§ **ASSIGNMENT**
Print each entry verbatim.

-------- DATA EXCERPTS
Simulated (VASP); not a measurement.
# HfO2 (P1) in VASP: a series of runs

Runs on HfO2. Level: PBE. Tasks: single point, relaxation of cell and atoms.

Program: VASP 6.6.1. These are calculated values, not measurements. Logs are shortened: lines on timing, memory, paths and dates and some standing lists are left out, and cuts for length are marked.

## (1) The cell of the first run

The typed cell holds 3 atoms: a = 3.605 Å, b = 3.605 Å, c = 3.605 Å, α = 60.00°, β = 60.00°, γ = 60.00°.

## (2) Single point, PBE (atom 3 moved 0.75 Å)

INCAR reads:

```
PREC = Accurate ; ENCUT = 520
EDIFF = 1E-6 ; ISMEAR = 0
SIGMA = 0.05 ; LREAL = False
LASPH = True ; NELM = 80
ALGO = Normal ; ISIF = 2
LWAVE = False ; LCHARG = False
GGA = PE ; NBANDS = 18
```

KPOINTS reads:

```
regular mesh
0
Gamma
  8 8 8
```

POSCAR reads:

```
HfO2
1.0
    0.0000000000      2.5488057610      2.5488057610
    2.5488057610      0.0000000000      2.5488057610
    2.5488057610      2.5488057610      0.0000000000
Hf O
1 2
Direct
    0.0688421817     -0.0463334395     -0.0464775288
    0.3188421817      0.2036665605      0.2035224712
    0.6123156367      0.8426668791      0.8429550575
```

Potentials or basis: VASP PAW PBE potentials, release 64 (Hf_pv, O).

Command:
----------------

§ **EXERCISE OUTPUT**
Simulated (VASP); not a measurement.
# HfO2 (P1) in VASP: a series of runs

Runs on HfO2. Level: PBE. Tasks: single point, relaxation of cell and atoms.

Program: VASP 6.6.1. These are calculated values, not measurements. Logs are shortened: lines on timing, memory, paths and dates and some standing lists are left out, and cuts for length are marked.

## (1) The cell of the first run

The typed cell holds 3 atoms: a = 3.605 Å, b = 3.605 Å, c = 3.605 Å, α = 60.00°, β = 60.00°, γ = 60.00°.

## (2) Single point, PBE (atom 3 moved 0.75 Å)

INCAR reads:

```
PREC = Accurate ; ENCUT = 520
EDIFF = 1E-6 ; ISMEAR = 0
SIGMA = 0.05 ; LREAL = False
LASPH = True ; NELM = 80
ALGO = Normal ; ISIF = 2
LWAVE = False ; LCHARG = False
GGA = PE ; NBANDS = 18
```

KPOINTS reads:

```
regular mesh
0
Gamma
  8 8 8
```

POSCAR reads:

```
HfO2
1.0
    0.0000000000      2.5488057610      2.5488057610
    2.5488057610      0.0000000000      2.5488057610
    2.5488057610      2.5488057610      0.0000000000
Hf O
1 2
Direct
    0.0688421817     -0.0463334395     -0.0464775288
    0.3188421817      0.2036665605      0.2035224712
    0.6123156367      0.8426668791      0.8429550575
```

Potentials or basis: VASP PAW PBE potentials, release 64 (Hf_pv, O).

Command:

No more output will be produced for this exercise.